Recorded information:
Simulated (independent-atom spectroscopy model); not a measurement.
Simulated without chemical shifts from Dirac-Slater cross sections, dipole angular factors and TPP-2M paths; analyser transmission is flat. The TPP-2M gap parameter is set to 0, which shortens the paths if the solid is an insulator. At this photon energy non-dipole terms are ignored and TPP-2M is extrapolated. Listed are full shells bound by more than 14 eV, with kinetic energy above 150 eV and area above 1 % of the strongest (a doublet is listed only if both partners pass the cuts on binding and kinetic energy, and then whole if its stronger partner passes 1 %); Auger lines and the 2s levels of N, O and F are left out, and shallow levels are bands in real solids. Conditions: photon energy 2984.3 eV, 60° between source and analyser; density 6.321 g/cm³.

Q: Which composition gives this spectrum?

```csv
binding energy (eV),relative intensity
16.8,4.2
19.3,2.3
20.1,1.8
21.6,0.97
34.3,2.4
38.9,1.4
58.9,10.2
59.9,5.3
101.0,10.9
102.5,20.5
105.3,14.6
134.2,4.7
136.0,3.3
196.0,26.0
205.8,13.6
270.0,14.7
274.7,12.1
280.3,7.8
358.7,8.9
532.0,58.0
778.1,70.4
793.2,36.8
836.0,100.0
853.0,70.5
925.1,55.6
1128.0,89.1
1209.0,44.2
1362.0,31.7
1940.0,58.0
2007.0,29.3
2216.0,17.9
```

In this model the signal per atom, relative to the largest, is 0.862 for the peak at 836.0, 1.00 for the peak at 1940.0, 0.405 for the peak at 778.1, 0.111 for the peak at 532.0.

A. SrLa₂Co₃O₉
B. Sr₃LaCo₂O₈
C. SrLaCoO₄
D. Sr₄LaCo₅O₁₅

Exercise: Transcribe verbatim. Cover the lines from the first line of the entries above to the line containing "C. SrLaCoO₄", inclusive.

Written solution:
Simulated (independent-atom spectroscopy model); not a measurement.
Simulated without chemical shifts from Dirac-Slater cross sections, dipole angular factors and TPP-2M paths; analyser transmission is flat. The TPP-2M gap parameter is set to 0, which shortens the paths if the solid is an insulator. At this photon energy non-dipole terms are ignored and TPP-2M is extrapolated. Listed are full shells bound by more than 14 eV, with kinetic energy above 150 eV and area above 1 % of the strongest (a doublet is listed only if both partners pass the cuts on binding and kinetic energy, and then whole if its stronger partner passes 1 %); Auger lines and the 2s levels of N, O and F are left out, and shallow levels are bands in real solids. Conditions: photon energy 2984.3 eV, 60° between source and analyser; density 6.321 g/cm³.

Q: Which composition gives this spectrum?

```csv
binding energy (eV),relative intensity
16.8,4.2
19.3,2.3
20.1,1.8
21.6,0.97
34.3,2.4
38.9,1.4
58.9,10.2
59.9,5.3
101.0,10.9
102.5,20.5
105.3,14.6
134.2,4.7
136.0,3.3
196.0,26.0
205.8,13.6
270.0,14.7
274.7,12.1
280.3,7.8
358.7,8.9
532.0,58.0
778.1,70.4
793.2,36.8
836.0,100.0
853.0,70.5
925.1,55.6
1128.0,89.1
1209.0,44.2
1362.0,31.7
1940.0,58.0
2007.0,29.3
2216.0,17.9
```

In this model the signal per atom, relative to the largest, is 0.862 for the peak at 836.0, 1.00 for the peak at 1940.0, 0.405 for the peak at 778.1, 0.111 for the peak at 532.0.

A. SrLa₂Co₃O₉
B. Sr₃LaCo₂O₈
C. SrLaCoO₄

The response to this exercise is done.